┄┄┄┄┄┄┄┄┄┄

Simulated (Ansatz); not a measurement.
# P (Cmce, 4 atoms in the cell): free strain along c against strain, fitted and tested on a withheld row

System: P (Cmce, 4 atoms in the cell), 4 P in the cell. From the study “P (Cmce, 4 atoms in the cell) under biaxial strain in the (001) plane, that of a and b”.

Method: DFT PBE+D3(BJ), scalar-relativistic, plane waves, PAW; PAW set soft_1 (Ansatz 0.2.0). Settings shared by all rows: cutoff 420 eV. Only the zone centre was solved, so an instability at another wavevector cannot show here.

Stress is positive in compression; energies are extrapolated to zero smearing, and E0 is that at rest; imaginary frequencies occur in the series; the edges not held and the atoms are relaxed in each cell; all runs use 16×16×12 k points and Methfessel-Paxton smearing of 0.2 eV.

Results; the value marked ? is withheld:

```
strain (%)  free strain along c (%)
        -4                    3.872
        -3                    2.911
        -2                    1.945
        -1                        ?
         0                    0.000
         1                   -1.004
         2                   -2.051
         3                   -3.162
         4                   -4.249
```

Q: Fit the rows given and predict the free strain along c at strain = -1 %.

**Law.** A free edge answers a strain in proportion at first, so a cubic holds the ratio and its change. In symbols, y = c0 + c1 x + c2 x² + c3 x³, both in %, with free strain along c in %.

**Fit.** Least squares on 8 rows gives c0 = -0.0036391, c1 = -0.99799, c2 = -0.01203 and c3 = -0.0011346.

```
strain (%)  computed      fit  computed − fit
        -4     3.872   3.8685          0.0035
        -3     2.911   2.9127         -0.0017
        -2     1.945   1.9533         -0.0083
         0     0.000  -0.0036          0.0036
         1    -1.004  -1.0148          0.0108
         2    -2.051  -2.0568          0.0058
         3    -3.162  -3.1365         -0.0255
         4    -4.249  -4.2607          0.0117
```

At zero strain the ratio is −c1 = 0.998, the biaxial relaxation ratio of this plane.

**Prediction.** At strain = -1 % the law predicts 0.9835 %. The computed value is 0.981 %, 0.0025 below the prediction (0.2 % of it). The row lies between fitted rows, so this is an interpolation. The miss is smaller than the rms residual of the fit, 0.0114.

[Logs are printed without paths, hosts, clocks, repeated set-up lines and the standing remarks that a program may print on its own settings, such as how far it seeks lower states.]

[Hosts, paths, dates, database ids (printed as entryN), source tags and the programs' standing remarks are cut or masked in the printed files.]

┄┄┄┄┄┄┄┄┄┄

**REQUIRED ACTION:**
All lines in the listing above from the line containing "the fit, 0.0114." to the line containing "[Logs are printed", inclusive, should be retyped exactly; no other lines should appear.

**RESPONSE:**
**Prediction.** At strain = -1 % the law predicts 0.9835 %. The computed value is 0.981 %, 0.0025 below the prediction (0.2 % of it). The row lies between fitted rows, so this is an interpolation. The miss is smaller than the rms residual of the fit, 0.0114.

[Logs are printed without paths, hosts, clocks, repeated set-up lines and the standing remarks that a program may print on its own settings, such as how far it seeks lower states.]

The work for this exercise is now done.